**Required action**. Below are the entries to retype; reproduce each one exactly.

**Data provided**.
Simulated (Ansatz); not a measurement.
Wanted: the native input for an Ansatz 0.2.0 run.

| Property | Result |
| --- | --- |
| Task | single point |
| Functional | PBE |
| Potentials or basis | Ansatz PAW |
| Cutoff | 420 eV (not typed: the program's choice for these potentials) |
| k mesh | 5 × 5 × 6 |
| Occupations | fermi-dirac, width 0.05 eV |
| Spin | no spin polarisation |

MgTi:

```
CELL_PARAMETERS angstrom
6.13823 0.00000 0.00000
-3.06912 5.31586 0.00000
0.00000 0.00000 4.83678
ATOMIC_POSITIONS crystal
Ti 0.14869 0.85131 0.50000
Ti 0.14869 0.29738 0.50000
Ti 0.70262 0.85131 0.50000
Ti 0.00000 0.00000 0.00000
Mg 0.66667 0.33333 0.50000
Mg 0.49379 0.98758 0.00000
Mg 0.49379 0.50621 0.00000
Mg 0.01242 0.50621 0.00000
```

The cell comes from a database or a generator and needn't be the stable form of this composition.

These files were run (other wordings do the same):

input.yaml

**Written solution**.
Simulated (Ansatz); not a measurement.
Wanted: the native input for an Ansatz 0.2.0 run.

| Property | Result |
| --- | --- |
| Task | single point |
| Functional | PBE |
| Potentials or basis | Ansatz PAW |
| Cutoff | 420 eV (not typed: the program's choice for these potentials) |
| k mesh | 5 × 5 × 6 |
| Occupations | fermi-dirac, width 0.05 eV |
| Spin | no spin polarisation |

MgTi:

```
CELL_PARAMETERS angstrom
6.13823 0.00000 0.00000
-3.06912 5.31586 0.00000
0.00000 0.00000 4.83678
ATOMIC_POSITIONS crystal
Ti 0.14869 0.85131 0.50000
Ti 0.14869 0.29738 0.50000
Ti 0.70262 0.85131 0.50000
Ti 0.00000 0.00000 0.00000
Mg 0.66667 0.33333 0.50000
Mg 0.49379 0.98758 0.00000
Mg 0.49379 0.50621 0.00000
Mg 0.01242 0.50621 0.00000
```

The cell comes from a database or a generator and needn't be the stable form of this composition.

These files were run (other wordings do the same):

input.yaml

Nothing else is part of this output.